■ Assignment ■
An exact reproduction of every record is required.

◇ ◇ ◇

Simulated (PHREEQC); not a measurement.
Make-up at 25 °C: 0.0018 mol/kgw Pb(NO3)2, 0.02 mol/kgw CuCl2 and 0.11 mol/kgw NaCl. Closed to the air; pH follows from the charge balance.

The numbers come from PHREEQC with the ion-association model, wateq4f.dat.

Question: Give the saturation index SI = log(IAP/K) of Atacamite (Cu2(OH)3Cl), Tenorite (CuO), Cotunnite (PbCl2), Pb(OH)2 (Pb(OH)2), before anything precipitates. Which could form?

◇ ◇ ◇

■ Exercise result ■
Simulated (PHREEQC); not a measurement.
Make-up at 25 °C: 0.0018 mol/kgw Pb(NO3)2, 0.02 mol/kgw CuCl2 and 0.11 mol/kgw NaCl. Closed to the air; pH follows from the charge balance.

The numbers come from PHREEQC with the ion-association model, wateq4f.dat.

Question: Give the saturation index SI = log(IAP/K) of Atacamite (Cu2(OH)3Cl), Tenorite (CuO), Cotunnite (PbCl2), Pb(OH)2 (Pb(OH)2), before anything precipitates. Which could form?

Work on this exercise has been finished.